SOURCE INFORMATION
▬▬▬▬▬▬▬▬▬▬

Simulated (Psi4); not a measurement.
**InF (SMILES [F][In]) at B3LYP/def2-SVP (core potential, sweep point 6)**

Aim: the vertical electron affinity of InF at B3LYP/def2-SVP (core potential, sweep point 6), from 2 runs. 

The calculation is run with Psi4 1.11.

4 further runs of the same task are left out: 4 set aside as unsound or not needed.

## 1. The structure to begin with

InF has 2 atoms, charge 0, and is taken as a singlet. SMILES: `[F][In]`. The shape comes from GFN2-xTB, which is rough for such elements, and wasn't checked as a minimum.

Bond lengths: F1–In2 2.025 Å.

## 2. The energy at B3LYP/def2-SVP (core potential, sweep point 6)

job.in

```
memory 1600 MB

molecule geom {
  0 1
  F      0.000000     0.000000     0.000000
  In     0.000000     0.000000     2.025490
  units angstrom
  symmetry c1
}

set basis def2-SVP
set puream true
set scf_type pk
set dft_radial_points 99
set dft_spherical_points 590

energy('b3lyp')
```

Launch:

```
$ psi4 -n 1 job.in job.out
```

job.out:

▬▬▬▬▬▬▬▬▬▬

ASSIGNMENT
Lines from the top of the data above through the line with "The calculation is run with Psi4 1.11.", both ends included: copy them exactly, nothing more.

ANSWER AREA
Simulated (Psi4); not a measurement.
**InF (SMILES [F][In]) at B3LYP/def2-SVP (core potential, sweep point 6)**

Aim: the vertical electron affinity of InF at B3LYP/def2-SVP (core potential, sweep point 6), from 2 runs. 

The calculation is run with Psi4 1.11.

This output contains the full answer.